[Work item] Up to and including the line that contains "Question: Give the structure as SMILES.", write out each line of the material from its first line, exactly.

[Source data]
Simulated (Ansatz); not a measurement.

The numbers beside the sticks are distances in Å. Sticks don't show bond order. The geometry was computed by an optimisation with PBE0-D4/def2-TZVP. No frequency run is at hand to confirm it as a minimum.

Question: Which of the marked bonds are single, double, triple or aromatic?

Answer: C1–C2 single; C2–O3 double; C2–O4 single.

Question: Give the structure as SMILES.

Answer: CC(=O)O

[Expected answer]
Simulated (Ansatz); not a measurement.

The numbers beside the sticks are distances in Å. Sticks don't show bond order. The geometry was computed by an optimisation with PBE0-D4/def2-TZVP. No frequency run is at hand to confirm it as a minimum.

Question: Which of the marked bonds are single, double, triple or aromatic?

Answer: C1–C2 single; C2–O3 double; C2–O4 single.

Question: Give the structure as SMILES.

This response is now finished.